* **Assignment**:
In this exercise, reproduce all the entries that follow exactly.

** Data for review follows **

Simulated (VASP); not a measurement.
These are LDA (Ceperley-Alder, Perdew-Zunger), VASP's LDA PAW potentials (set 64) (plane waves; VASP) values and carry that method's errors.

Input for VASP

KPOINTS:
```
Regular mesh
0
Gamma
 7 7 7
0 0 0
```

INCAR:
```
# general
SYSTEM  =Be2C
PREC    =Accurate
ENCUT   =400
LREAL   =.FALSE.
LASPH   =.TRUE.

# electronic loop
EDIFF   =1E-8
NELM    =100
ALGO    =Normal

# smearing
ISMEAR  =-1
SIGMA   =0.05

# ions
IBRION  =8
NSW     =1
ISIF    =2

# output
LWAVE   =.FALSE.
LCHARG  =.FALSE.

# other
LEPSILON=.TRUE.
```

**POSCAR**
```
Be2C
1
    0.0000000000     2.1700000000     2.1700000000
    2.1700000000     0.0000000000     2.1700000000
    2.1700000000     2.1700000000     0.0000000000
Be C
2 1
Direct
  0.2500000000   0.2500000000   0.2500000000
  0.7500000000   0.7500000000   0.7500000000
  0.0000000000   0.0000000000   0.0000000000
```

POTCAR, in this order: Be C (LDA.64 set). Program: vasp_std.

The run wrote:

** End of Data for review **

* **Problem solution**:
Simulated (VASP); not a measurement.
These are LDA (Ceperley-Alder, Perdew-Zunger), VASP's LDA PAW potentials (set 64) (plane waves; VASP) values and carry that method's errors.

Input for VASP

KPOINTS:
```
Regular mesh
0
Gamma
 7 7 7
0 0 0
```

INCAR:
```
# general
SYSTEM  =Be2C
PREC    =Accurate
ENCUT   =400
LREAL   =.FALSE.
LASPH   =.TRUE.

# electronic loop
EDIFF   =1E-8
NELM    =100
ALGO    =Normal

# smearing
ISMEAR  =-1
SIGMA   =0.05

# ions
IBRION  =8
NSW     =1
ISIF    =2

# output
LWAVE   =.FALSE.
LCHARG  =.FALSE.

# other
LEPSILON=.TRUE.
```

**POSCAR**
```
Be2C
1
    0.0000000000     2.1700000000     2.1700000000
    2.1700000000     0.0000000000     2.1700000000
    2.1700000000     2.1700000000     0.0000000000
Be C
2 1
Direct
  0.2500000000   0.2500000000   0.2500000000
  0.7500000000   0.7500000000   0.7500000000
  0.0000000000   0.0000000000   0.0000000000
```

POTCAR, in this order: Be C (LDA.64 set). Program: vasp_std.

The run wrote:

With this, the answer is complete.